* [REQUIREMENT]: Starting with the first line of the data that follows, transcribe every line verbatim until the line containing "## Step 1: The system" has been transcribed.

-=-=-=-=-

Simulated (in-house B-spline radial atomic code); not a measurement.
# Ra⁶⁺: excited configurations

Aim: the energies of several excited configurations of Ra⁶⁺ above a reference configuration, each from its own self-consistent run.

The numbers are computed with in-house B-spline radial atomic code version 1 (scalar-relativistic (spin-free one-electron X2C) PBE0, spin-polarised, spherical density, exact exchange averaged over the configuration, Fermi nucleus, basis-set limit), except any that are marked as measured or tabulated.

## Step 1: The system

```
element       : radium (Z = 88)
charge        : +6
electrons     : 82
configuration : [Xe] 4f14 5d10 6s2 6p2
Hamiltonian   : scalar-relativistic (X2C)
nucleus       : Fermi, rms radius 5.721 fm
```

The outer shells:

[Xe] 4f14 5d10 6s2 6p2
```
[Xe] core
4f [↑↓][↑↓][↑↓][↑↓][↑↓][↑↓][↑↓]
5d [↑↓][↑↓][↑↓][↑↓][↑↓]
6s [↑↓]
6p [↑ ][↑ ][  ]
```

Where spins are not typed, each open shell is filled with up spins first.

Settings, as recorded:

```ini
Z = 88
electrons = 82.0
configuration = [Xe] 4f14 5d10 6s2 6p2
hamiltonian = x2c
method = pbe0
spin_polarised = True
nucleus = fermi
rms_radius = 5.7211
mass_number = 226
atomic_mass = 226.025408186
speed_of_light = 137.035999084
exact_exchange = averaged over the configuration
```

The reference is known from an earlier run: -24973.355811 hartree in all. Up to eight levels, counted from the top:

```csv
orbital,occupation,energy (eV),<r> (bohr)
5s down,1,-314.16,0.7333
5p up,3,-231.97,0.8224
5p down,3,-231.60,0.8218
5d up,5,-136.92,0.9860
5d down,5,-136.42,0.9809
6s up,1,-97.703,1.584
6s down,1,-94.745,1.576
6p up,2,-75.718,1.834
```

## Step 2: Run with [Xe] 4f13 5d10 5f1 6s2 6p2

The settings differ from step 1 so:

-=-=-=-=-

* [RESPONSE BOX]:
Simulated (in-house B-spline radial atomic code); not a measurement.
# Ra⁶⁺: excited configurations

Aim: the energies of several excited configurations of Ra⁶⁺ above a reference configuration, each from its own self-consistent run.

The numbers are computed with in-house B-spline radial atomic code version 1 (scalar-relativistic (spin-free one-electron X2C) PBE0, spin-polarised, spherical density, exact exchange averaged over the configuration, Fermi nucleus, basis-set limit), except any that are marked as measured or tabulated.

## Step 1: The system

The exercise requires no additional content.